_Work request_. The records below are to be transcribed word for word.

_Data to examine_.
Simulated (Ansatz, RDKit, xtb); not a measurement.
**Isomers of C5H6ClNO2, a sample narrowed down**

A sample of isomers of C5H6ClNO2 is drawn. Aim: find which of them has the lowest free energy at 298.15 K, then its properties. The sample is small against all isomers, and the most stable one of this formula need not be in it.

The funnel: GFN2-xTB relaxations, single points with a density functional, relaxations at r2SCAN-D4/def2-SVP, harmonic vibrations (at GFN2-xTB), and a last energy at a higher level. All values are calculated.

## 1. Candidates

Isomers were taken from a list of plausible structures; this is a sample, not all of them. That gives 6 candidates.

_Reply_.
Simulated (Ansatz, RDKit, xtb); not a measurement.
**Isomers of C5H6ClNO2, a sample narrowed down**

A sample of isomers of C5H6ClNO2 is drawn. Aim: find which of them has the lowest free energy at 298.15 K, then its properties. The sample is small against all isomers, and the most stable one of this formula need not be in it.

The funnel: GFN2-xTB relaxations, single points with a density functional, relaxations at r2SCAN-D4/def2-SVP, harmonic vibrations (at GFN2-xTB), and a last energy at a higher level. All values are calculated.

## 1. Candidates

Isomers were taken from a list of plausible structures; this is a sample, not all of them. That gives 6 candidates.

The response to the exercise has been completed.